*****

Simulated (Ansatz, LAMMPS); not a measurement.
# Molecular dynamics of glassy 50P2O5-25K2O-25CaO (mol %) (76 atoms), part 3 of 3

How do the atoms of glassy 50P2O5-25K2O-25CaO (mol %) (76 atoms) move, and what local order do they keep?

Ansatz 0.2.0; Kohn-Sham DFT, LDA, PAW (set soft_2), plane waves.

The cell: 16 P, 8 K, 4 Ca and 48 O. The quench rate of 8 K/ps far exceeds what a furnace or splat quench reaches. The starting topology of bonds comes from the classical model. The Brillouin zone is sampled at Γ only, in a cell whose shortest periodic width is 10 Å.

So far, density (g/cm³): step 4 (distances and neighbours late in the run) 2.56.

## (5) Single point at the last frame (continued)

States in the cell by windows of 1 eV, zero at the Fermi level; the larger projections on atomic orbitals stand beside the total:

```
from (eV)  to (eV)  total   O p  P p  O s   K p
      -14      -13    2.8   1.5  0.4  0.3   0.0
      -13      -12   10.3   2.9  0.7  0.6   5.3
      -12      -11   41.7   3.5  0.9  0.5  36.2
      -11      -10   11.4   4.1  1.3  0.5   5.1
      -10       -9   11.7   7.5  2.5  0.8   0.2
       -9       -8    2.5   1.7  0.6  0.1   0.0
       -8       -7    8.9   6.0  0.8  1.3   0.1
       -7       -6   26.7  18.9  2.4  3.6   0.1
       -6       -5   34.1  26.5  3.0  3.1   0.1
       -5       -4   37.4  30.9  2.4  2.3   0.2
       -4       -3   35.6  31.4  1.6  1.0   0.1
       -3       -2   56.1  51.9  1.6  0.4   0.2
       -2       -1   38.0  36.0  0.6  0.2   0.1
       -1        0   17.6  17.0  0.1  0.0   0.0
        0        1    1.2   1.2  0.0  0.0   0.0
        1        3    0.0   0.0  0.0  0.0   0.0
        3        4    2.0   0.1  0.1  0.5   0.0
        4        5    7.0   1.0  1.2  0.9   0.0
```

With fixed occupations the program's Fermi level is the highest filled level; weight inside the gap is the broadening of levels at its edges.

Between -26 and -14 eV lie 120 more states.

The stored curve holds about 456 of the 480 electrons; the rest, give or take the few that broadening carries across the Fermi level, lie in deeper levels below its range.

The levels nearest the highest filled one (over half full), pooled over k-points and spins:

*****

■ WORK INSTRUCTION ■
Please transcribe exactly the lines above from the line that has "States in the" up to and including the line that has "The stored curve"; no other line belongs in the answer.

■ TASK RESULT ■
States in the cell by windows of 1 eV, zero at the Fermi level; the larger projections on atomic orbitals stand beside the total:

```
from (eV)  to (eV)  total   O p  P p  O s   K p
      -14      -13    2.8   1.5  0.4  0.3   0.0
      -13      -12   10.3   2.9  0.7  0.6   5.3
      -12      -11   41.7   3.5  0.9  0.5  36.2
      -11      -10   11.4   4.1  1.3  0.5   5.1
      -10       -9   11.7   7.5  2.5  0.8   0.2
       -9       -8    2.5   1.7  0.6  0.1   0.0
       -8       -7    8.9   6.0  0.8  1.3   0.1
       -7       -6   26.7  18.9  2.4  3.6   0.1
       -6       -5   34.1  26.5  3.0  3.1   0.1
       -5       -4   37.4  30.9  2.4  2.3   0.2
       -4       -3   35.6  31.4  1.6  1.0   0.1
       -3       -2   56.1  51.9  1.6  0.4   0.2
       -2       -1   38.0  36.0  0.6  0.2   0.1
       -1        0   17.6  17.0  0.1  0.0   0.0
        0        1    1.2   1.2  0.0  0.0   0.0
        1        3    0.0   0.0  0.0  0.0   0.0
        3        4    2.0   0.1  0.1  0.5   0.0
        4        5    7.0   1.0  1.2  0.9   0.0
```

With fixed occupations the program's Fermi level is the highest filled level; weight inside the gap is the broadening of levels at its edges.

Between -26 and -14 eV lie 120 more states.

The stored curve holds about 456 of the 480 electrons; the rest, give or take the few that broadening carries across the Fermi level, lie in deeper levels below its range.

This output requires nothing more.